[[ Source material, beginning ]]

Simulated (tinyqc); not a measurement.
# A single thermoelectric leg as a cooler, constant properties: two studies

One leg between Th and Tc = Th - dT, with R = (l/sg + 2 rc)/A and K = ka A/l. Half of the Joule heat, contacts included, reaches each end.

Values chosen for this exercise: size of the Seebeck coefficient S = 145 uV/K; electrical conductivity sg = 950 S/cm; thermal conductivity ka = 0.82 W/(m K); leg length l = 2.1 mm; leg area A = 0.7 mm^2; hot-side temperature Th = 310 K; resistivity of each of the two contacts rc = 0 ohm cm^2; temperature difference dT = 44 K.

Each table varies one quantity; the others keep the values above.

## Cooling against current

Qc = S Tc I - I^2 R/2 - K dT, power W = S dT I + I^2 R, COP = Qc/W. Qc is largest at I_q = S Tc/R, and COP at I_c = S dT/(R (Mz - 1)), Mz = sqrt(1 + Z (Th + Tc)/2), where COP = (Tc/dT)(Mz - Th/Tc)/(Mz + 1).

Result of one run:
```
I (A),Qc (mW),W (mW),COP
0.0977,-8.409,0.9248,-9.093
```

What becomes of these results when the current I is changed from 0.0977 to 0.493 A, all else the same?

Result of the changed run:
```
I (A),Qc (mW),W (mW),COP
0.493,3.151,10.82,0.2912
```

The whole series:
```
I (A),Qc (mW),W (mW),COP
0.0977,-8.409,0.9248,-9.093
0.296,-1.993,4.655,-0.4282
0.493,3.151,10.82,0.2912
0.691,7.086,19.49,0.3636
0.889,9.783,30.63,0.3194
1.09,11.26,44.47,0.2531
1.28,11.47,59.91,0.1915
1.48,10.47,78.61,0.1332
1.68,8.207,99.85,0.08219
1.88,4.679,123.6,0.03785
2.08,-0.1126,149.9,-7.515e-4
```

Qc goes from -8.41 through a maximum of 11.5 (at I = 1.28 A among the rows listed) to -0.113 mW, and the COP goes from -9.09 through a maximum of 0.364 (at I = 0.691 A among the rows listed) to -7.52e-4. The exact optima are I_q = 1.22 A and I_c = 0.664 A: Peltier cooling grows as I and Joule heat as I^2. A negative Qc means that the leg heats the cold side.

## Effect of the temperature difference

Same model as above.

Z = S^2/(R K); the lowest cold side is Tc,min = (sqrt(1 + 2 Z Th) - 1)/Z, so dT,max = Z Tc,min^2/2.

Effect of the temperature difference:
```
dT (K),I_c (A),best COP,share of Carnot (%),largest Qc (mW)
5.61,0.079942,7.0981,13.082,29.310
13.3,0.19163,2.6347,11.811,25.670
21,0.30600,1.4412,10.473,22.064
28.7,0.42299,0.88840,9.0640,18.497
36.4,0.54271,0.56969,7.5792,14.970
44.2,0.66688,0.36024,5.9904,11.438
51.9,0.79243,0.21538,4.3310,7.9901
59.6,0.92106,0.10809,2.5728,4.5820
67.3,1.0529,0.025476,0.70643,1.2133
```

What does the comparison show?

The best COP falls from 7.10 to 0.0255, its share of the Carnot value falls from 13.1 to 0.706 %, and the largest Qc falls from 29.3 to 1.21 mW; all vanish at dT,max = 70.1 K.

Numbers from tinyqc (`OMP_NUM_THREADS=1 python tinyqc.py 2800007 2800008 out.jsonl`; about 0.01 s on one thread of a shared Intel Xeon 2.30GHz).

[[ Source material, end ]]

*Work order*:
Ending with the line containing "One leg between", please print exactly the lines of the material above from its first line onward, and nothing else.

*Answer box*:
Simulated (tinyqc); not a measurement.
# A single thermoelectric leg as a cooler, constant properties: two studies

One leg between Th and Tc = Th - dT, with R = (l/sg + 2 rc)/A and K = ka A/l. Half of the Joule heat, contacts included, reaches each end.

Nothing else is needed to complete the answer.